Only these lines are needed: the first line of the entries below through the line with "Program: Ansatz 0.2.0", each returned exactly.

== SUPPLIED INFORMATION ==
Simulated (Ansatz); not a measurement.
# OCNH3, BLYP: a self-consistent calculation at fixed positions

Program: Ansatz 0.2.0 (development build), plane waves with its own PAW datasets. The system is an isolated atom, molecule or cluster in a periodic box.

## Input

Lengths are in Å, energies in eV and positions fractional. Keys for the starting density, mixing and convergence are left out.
===

# [RESULT]
Simulated (Ansatz); not a measurement.
# OCNH3, BLYP: a self-consistent calculation at fixed positions

Program: Ansatz 0.2.0 (development build), plane waves with its own PAW datasets. The system is an isolated atom, molecule or cluster in a periodic box.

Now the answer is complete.